*Action item*
Begin with the first line of the listing and quote every line through the one containing "Left: perfect Li2O."; give only those lines.

========================
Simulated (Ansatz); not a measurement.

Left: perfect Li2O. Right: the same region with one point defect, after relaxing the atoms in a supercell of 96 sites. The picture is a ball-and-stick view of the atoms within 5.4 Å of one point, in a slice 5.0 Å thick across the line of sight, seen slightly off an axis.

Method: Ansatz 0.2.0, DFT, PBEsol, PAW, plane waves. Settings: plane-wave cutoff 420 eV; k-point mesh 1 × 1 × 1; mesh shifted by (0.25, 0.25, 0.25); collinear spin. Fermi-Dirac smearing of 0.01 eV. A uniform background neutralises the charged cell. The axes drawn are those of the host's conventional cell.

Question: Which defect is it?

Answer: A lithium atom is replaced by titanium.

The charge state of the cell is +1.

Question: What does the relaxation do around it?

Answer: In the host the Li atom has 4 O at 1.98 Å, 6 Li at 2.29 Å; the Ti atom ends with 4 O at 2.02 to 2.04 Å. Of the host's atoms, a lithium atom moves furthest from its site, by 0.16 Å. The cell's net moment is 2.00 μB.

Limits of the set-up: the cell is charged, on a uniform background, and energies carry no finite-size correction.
========================

*Answer box*
Simulated (Ansatz); not a measurement.

Left: perfect Li2O. Right: the same region with one point defect, after relaxing the atoms in a supercell of 96 sites. The picture is a ball-and-stick view of the atoms within 5.4 Å of one point, in a slice 5.0 Å thick across the line of sight, seen slightly off an axis.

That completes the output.